▶ **BRIEF**
Return only what lies between the first line of the entries and the line containing "-234.6 | ×1 |", both lines included.

▶ **MATERIAL PROVIDED**
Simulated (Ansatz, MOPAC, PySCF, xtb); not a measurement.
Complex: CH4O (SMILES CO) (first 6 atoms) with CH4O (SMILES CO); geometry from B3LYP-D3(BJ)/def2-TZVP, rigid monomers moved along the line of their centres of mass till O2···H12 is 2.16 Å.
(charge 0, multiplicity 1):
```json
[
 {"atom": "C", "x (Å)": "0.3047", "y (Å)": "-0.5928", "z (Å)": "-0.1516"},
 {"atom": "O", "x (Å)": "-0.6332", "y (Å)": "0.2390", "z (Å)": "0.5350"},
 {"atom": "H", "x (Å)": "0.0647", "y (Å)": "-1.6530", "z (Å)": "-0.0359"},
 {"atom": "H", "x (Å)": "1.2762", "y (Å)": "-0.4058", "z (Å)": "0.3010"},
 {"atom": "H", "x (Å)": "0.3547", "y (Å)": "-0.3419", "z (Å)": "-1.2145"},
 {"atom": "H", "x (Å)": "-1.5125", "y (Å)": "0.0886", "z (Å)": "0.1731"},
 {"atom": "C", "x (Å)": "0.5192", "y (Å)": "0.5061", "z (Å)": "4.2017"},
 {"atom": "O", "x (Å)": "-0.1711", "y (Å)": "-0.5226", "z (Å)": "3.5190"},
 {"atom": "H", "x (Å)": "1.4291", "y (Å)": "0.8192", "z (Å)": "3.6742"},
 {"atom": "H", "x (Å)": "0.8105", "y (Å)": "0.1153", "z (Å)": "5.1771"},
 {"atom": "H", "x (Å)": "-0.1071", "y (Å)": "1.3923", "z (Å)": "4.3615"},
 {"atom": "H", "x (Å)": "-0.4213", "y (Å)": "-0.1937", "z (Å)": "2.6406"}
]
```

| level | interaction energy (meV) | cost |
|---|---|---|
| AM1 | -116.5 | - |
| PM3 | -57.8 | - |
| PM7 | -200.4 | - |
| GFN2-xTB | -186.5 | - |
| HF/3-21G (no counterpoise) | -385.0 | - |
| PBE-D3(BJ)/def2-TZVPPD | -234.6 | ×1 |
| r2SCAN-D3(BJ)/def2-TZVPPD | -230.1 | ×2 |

▶ **ANSWER AREA**
Simulated (Ansatz, MOPAC, PySCF, xtb); not a measurement.
Complex: CH4O (SMILES CO) (first 6 atoms) with CH4O (SMILES CO); geometry from B3LYP-D3(BJ)/def2-TZVP, rigid monomers moved along the line of their centres of mass till O2···H12 is 2.16 Å.
(charge 0, multiplicity 1):
```json
[
 {"atom": "C", "x (Å)": "0.3047", "y (Å)": "-0.5928", "z (Å)": "-0.1516"},
 {"atom": "O", "x (Å)": "-0.6332", "y (Å)": "0.2390", "z (Å)": "0.5350"},
 {"atom": "H", "x (Å)": "0.0647", "y (Å)": "-1.6530", "z (Å)": "-0.0359"},
 {"atom": "H", "x (Å)": "1.2762", "y (Å)": "-0.4058", "z (Å)": "0.3010"},
 {"atom": "H", "x (Å)": "0.3547", "y (Å)": "-0.3419", "z (Å)": "-1.2145"},
 {"atom": "H", "x (Å)": "-1.5125", "y (Å)": "0.0886", "z (Å)": "0.1731"},
 {"atom": "C", "x (Å)": "0.5192", "y (Å)": "0.5061", "z (Å)": "4.2017"},
 {"atom": "O", "x (Å)": "-0.1711", "y (Å)": "-0.5226", "z (Å)": "3.5190"},
 {"atom": "H", "x (Å)": "1.4291", "y (Å)": "0.8192", "z (Å)": "3.6742"},
 {"atom": "H", "x (Å)": "0.8105", "y (Å)": "0.1153", "z (Å)": "5.1771"},
 {"atom": "H", "x (Å)": "-0.1071", "y (Å)": "1.3923", "z (Å)": "4.3615"},
 {"atom": "H", "x (Å)": "-0.4213", "y (Å)": "-0.1937", "z (Å)": "2.6406"}
]
```

| level | interaction energy (meV) | cost |
|---|---|---|
| AM1 | -116.5 | - |
| PM3 | -57.8 | - |
| PM7 | -200.4 | - |
| GFN2-xTB | -186.5 | - |
| HF/3-21G (no counterpoise) | -385.0 | - |
| PBE-D3(BJ)/def2-TZVPPD | -234.6 | ×1 |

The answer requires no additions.